## TASK ITEM
What's needed is a full, exact retyping of the records.

## DATA EXTRACT
■ ■ ■ ■ ■ ■ ■
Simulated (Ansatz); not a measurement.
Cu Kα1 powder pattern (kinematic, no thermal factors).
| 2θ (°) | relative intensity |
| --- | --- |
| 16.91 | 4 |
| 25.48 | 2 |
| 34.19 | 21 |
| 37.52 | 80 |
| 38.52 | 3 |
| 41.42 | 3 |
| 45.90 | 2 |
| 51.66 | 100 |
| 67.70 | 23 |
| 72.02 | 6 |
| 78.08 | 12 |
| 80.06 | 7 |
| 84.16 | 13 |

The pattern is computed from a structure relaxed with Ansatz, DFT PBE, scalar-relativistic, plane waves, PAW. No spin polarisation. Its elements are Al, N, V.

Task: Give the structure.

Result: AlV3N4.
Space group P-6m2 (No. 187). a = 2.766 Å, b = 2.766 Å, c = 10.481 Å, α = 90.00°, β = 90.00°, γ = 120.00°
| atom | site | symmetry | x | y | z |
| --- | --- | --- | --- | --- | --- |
■ ■ ■ ■ ■ ■ ■

## EXERCISE OUTPUT
Simulated (Ansatz); not a measurement.
Cu Kα1 powder pattern (kinematic, no thermal factors).
| 2θ (°) | relative intensity |
| --- | --- |
| 16.91 | 4 |
| 25.48 | 2 |
| 34.19 | 21 |
| 37.52 | 80 |
| 38.52 | 3 |
| 41.42 | 3 |
| 45.90 | 2 |
| 51.66 | 100 |
| 67.70 | 23 |
| 72.02 | 6 |
| 78.08 | 12 |
| 80.06 | 7 |
| 84.16 | 13 |

The pattern is computed from a structure relaxed with Ansatz, DFT PBE, scalar-relativistic, plane waves, PAW. No spin polarisation. Its elements are Al, N, V.

Task: Give the structure.

Result: AlV3N4.
Space group P-6m2 (No. 187). a = 2.766 Å, b = 2.766 Å, c = 10.481 Å, α = 90.00°, β = 90.00°, γ = 120.00°
| atom | site | symmetry | x | y | z |
| --- | --- | --- | --- | --- | --- |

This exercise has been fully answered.